- Requirement
Each line from the opening of the listing below through the line that contains "Atoms are coloured" is to be output exactly as written.

- Data supplied
◇ ◇ ◇ ◇ ◇ ◇ ◇
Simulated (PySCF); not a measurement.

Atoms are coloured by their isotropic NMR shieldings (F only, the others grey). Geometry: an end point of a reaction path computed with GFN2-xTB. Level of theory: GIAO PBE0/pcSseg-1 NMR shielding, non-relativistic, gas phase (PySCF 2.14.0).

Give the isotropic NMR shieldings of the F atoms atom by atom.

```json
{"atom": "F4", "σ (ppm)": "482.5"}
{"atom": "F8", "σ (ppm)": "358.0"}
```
◇ ◇ ◇ ◇ ◇ ◇ ◇

- Exercise solution
Simulated (PySCF); not a measurement.

Atoms are coloured by their isotropic NMR shieldings (F only, the others grey). Geometry: an end point of a reaction path computed with GFN2-xTB. Level of theory: GIAO PBE0/pcSseg-1 NMR shielding, non-relativistic, gas phase (PySCF 2.14.0).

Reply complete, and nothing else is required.